• **Task item**
In the entries below, find the line with "Aim: the barrier" and the line with "This step: plane-wave". Return those two lines and all lines between them, exactly.

+++++

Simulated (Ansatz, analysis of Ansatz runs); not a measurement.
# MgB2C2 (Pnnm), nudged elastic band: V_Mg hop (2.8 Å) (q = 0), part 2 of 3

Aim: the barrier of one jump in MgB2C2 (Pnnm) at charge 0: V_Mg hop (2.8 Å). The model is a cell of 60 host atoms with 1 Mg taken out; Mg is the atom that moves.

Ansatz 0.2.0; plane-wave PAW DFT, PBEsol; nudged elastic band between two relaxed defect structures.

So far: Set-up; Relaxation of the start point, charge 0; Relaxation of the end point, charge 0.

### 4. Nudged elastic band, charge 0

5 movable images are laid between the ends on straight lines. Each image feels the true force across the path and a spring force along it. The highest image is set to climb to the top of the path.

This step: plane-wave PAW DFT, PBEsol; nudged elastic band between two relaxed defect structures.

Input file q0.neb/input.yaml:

+++++

• **Worked solution**
Aim: the barrier of one jump in MgB2C2 (Pnnm) at charge 0: V_Mg hop (2.8 Å). The model is a cell of 60 host atoms with 1 Mg taken out; Mg is the atom that moves.

Ansatz 0.2.0; plane-wave PAW DFT, PBEsol; nudged elastic band between two relaxed defect structures.

So far: Set-up; Relaxation of the start point, charge 0; Relaxation of the end point, charge 0.

### 4. Nudged elastic band, charge 0

5 movable images are laid between the ends on straight lines. Each image feels the true force across the path and a spring force along it. The highest image is set to climb to the top of the path.

This step: plane-wave PAW DFT, PBEsol; nudged elastic band between two relaxed defect structures.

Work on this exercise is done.